• Provided records
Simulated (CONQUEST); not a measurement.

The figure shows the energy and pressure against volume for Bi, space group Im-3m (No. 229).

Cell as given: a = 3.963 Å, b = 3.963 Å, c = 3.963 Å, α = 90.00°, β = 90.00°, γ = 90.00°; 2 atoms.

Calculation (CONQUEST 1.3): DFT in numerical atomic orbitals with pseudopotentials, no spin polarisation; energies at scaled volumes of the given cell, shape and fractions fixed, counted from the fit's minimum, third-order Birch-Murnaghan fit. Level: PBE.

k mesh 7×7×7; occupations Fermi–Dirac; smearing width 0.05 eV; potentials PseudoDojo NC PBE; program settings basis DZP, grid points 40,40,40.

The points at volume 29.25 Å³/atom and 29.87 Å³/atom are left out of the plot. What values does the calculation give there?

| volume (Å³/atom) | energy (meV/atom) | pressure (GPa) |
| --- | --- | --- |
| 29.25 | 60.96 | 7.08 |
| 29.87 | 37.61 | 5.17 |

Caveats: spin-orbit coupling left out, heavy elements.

• Work item
Restate the listing word for word, but only from its first line through the line with "Cell as given: a", keeping both end lines.

• Task output
Simulated (CONQUEST); not a measurement.

The figure shows the energy and pressure against volume for Bi, space group Im-3m (No. 229).

Cell as given: a = 3.963 Å, b = 3.963 Å, c = 3.963 Å, α = 90.00°, β = 90.00°, γ = 90.00°; 2 atoms.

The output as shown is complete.